▶ _Work instruction_: From the first line of the material through the line containing "Å | Re | Im |", restate everything word for word and nothing more.

▶ _Information shown_:
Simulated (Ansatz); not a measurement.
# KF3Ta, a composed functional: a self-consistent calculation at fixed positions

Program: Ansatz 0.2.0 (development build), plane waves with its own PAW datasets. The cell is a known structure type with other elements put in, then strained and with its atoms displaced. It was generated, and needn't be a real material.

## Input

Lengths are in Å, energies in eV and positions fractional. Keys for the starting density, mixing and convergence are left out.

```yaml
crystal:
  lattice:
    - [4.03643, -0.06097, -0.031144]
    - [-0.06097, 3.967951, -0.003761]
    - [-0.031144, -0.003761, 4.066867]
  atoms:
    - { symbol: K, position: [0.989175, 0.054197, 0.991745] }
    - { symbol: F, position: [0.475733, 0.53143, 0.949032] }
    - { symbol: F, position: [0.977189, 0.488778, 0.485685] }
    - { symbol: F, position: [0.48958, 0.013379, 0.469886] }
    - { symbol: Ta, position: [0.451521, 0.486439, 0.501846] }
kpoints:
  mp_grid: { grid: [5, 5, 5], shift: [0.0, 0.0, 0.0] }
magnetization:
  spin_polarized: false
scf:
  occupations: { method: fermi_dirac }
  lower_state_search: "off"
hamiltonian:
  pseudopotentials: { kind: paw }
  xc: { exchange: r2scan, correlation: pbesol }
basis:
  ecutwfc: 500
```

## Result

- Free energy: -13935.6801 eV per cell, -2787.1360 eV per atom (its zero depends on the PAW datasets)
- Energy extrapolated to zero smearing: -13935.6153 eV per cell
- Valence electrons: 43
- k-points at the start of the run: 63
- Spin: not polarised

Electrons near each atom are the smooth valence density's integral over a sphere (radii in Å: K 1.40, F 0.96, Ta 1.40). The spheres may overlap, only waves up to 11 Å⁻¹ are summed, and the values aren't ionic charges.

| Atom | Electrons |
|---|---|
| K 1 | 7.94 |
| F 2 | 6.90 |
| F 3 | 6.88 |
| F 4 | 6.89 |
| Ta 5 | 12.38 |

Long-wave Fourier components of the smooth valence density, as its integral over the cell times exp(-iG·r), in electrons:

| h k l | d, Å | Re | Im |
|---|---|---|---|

▶ _Expected answer_:
Simulated (Ansatz); not a measurement.
# KF3Ta, a composed functional: a self-consistent calculation at fixed positions

Program: Ansatz 0.2.0 (development build), plane waves with its own PAW datasets. The cell is a known structure type with other elements put in, then strained and with its atoms displaced. It was generated, and needn't be a real material.

## Input

Lengths are in Å, energies in eV and positions fractional. Keys for the starting density, mixing and convergence are left out.

```yaml
crystal:
  lattice:
    - [4.03643, -0.06097, -0.031144]
    - [-0.06097, 3.967951, -0.003761]
    - [-0.031144, -0.003761, 4.066867]
  atoms:
    - { symbol: K, position: [0.989175, 0.054197, 0.991745] }
    - { symbol: F, position: [0.475733, 0.53143, 0.949032] }
    - { symbol: F, position: [0.977189, 0.488778, 0.485685] }
    - { symbol: F, position: [0.48958, 0.013379, 0.469886] }
    - { symbol: Ta, position: [0.451521, 0.486439, 0.501846] }
kpoints:
  mp_grid: { grid: [5, 5, 5], shift: [0.0, 0.0, 0.0] }
magnetization:
  spin_polarized: false
scf:
  occupations: { method: fermi_dirac }
  lower_state_search: "off"
hamiltonian:
  pseudopotentials: { kind: paw }
  xc: { exchange: r2scan, correlation: pbesol }
basis:
  ecutwfc: 500
```

## Result

- Free energy: -13935.6801 eV per cell, -2787.1360 eV per atom (its zero depends on the PAW datasets)
- Energy extrapolated to zero smearing: -13935.6153 eV per cell
- Valence electrons: 43
- k-points at the start of the run: 63
- Spin: not polarised

Electrons near each atom are the smooth valence density's integral over a sphere (radii in Å: K 1.40, F 0.96, Ta 1.40). The spheres may overlap, only waves up to 11 Å⁻¹ are summed, and the values aren't ionic charges.

| Atom | Electrons |
|---|---|
| K 1 | 7.94 |
| F 2 | 6.90 |
| F 3 | 6.88 |
| F 4 | 6.89 |
| Ta 5 | 12.38 |

Long-wave Fourier components of the smooth valence density, as its integral over the cell times exp(-iG·r), in electrons:

| h k l | d, Å | Re | Im |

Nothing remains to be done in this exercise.